Give the listing again in full, exactly as it appears.

--
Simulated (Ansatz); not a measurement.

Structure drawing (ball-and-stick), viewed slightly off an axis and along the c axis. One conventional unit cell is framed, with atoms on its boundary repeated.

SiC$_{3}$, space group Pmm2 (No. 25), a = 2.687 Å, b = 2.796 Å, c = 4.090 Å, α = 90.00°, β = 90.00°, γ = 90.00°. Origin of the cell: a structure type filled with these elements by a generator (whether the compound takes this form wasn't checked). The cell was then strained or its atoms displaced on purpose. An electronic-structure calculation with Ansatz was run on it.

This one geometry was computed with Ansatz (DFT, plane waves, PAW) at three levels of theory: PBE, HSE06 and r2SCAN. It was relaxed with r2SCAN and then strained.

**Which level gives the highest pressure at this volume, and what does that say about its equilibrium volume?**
--

• [YOUR RESPONSE]
Simulated (Ansatz); not a measurement.

Structure drawing (ball-and-stick), viewed slightly off an axis and along the c axis. One conventional unit cell is framed, with atoms on its boundary repeated.

SiC$_{3}$, space group Pmm2 (No. 25), a = 2.687 Å, b = 2.796 Å, c = 4.090 Å, α = 90.00°, β = 90.00°, γ = 90.00°. Origin of the cell: a structure type filled with these elements by a generator (whether the compound takes this form wasn't checked). The cell was then strained or its atoms displaced on purpose. An electronic-structure calculation with Ansatz was run on it.

This one geometry was computed with Ansatz (DFT, plane waves, PAW) at three levels of theory: PBE, HSE06 and r2SCAN. It was relaxed with r2SCAN and then strained.

**Which level gives the highest pressure at this volume, and what does that say about its equilibrium volume?**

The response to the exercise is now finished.